▶ **EXTRACTED DATA**
------------

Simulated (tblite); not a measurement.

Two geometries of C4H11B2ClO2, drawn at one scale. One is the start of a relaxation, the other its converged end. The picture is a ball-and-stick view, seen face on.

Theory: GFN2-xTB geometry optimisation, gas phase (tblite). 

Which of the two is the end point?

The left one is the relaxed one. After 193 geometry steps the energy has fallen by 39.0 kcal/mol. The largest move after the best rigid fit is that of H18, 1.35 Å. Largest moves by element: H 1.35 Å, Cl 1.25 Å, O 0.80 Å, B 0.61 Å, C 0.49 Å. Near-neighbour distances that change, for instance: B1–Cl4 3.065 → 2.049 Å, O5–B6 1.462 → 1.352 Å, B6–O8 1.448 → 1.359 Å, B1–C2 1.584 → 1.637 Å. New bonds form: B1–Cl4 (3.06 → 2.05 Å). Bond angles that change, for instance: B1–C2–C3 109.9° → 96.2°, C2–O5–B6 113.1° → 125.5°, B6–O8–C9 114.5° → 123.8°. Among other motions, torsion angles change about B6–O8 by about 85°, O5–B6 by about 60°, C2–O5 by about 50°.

------------

Give the lines again, exactly as they stand, from the beginning of the data through the line with "Which of the two is the end point?".

Simulated (tblite); not a measurement.

Two geometries of C4H11B2ClO2, drawn at one scale. One is the start of a relaxation, the other its converged end. The picture is a ball-and-stick view, seen face on.

Theory: GFN2-xTB geometry optimisation, gas phase (tblite). 

Which of the two is the end point?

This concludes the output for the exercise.